[WORK ORDER]: What follows is a listing; restate all of it word for word.

[LISTED RECORDS]:
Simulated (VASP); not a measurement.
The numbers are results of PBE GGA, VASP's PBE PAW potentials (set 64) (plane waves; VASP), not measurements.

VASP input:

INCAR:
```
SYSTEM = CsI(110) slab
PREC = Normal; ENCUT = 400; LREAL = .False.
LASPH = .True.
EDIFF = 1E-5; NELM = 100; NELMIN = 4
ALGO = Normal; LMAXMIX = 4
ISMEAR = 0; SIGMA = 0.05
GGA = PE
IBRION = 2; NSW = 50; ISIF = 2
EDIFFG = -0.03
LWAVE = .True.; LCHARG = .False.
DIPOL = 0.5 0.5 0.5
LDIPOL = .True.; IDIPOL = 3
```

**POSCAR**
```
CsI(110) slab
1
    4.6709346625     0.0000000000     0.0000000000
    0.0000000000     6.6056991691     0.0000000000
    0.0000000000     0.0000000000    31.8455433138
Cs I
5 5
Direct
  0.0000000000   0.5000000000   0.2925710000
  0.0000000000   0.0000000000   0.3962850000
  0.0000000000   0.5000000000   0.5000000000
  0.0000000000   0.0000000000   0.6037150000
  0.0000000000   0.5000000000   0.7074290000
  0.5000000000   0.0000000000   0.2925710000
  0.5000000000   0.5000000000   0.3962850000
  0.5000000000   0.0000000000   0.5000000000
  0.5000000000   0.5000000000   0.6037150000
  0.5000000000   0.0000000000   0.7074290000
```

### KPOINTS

[SOLUTION]:
Simulated (VASP); not a measurement.
The numbers are results of PBE GGA, VASP's PBE PAW potentials (set 64) (plane waves; VASP), not measurements.

VASP input:

INCAR:
```
SYSTEM = CsI(110) slab
PREC = Normal; ENCUT = 400; LREAL = .False.
LASPH = .True.
EDIFF = 1E-5; NELM = 100; NELMIN = 4
ALGO = Normal; LMAXMIX = 4
ISMEAR = 0; SIGMA = 0.05
GGA = PE
IBRION = 2; NSW = 50; ISIF = 2
EDIFFG = -0.03
LWAVE = .True.; LCHARG = .False.
DIPOL = 0.5 0.5 0.5
LDIPOL = .True.; IDIPOL = 3
```

**POSCAR**
```
CsI(110) slab
1
    4.6709346625     0.0000000000     0.0000000000
    0.0000000000     6.6056991691     0.0000000000
    0.0000000000     0.0000000000    31.8455433138
Cs I
5 5
Direct
  0.0000000000   0.5000000000   0.2925710000
  0.0000000000   0.0000000000   0.3962850000
  0.0000000000   0.5000000000   0.5000000000
  0.0000000000   0.0000000000   0.6037150000
  0.0000000000   0.5000000000   0.7074290000
  0.5000000000   0.0000000000   0.2925710000
  0.5000000000   0.5000000000   0.3962850000
  0.5000000000   0.0000000000   0.5000000000
  0.5000000000   0.5000000000   0.6037150000
  0.5000000000   0.0000000000   0.7074290000
```

### KPOINTS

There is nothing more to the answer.